▸ Assigned task:
From the data below, please reproduce exactly everything from the line that contains "less VASP |" down to the line that contains "13.8 | -0.09 |", with both ends included.

━━━━

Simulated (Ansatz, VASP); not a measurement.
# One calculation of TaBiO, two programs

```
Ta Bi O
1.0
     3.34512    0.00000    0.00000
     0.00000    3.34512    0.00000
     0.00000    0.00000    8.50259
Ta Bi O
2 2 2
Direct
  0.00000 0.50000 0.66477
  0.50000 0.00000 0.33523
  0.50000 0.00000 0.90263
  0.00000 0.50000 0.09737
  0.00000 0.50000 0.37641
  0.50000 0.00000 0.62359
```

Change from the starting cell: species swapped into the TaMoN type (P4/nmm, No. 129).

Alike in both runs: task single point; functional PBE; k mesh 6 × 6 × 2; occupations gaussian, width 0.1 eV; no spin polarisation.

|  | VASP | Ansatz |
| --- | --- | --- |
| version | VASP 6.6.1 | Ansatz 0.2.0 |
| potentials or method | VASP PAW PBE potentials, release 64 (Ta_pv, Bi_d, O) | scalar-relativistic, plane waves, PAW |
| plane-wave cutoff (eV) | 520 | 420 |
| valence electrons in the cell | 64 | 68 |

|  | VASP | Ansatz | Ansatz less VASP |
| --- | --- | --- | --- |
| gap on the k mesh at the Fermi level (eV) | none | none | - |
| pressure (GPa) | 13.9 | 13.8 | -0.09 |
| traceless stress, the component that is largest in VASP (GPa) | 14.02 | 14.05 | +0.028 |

━━━━

▸ Solution:
|  | VASP | Ansatz | Ansatz less VASP |
| --- | --- | --- | --- |
| gap on the k mesh at the Fermi level (eV) | none | none | - |
| pressure (GPa) | 13.9 | 13.8 | -0.09 |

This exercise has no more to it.